◇ ◇ ◇ ◇ ◇

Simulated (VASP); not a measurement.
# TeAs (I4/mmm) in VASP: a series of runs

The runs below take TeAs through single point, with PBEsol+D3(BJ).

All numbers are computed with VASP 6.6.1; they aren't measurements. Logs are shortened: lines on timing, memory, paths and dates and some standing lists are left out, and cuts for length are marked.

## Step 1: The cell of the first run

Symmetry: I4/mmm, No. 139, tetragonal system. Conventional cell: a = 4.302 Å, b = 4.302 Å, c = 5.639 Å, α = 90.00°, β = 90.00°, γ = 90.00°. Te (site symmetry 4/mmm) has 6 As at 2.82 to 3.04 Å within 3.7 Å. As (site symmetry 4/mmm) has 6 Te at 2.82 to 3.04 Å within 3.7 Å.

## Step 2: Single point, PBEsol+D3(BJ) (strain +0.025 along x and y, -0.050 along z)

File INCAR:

◇ ◇ ◇ ◇ ◇

Activity
Each line from the start of the records through the line holding "## Step 2: Single" must be returned exactly; nothing else belongs in the answer.

Answer section
Simulated (VASP); not a measurement.
# TeAs (I4/mmm) in VASP: a series of runs

The runs below take TeAs through single point, with PBEsol+D3(BJ).

All numbers are computed with VASP 6.6.1; they aren't measurements. Logs are shortened: lines on timing, memory, paths and dates and some standing lists are left out, and cuts for length are marked.

## Step 1: The cell of the first run

Symmetry: I4/mmm, No. 139, tetragonal system. Conventional cell: a = 4.302 Å, b = 4.302 Å, c = 5.639 Å, α = 90.00°, β = 90.00°, γ = 90.00°. Te (site symmetry 4/mmm) has 6 As at 2.82 to 3.04 Å within 3.7 Å. As (site symmetry 4/mmm) has 6 Te at 2.82 to 3.04 Å within 3.7 Å.

## Step 2: Single point, PBEsol+D3(BJ) (strain +0.025 along x and y, -0.050 along z)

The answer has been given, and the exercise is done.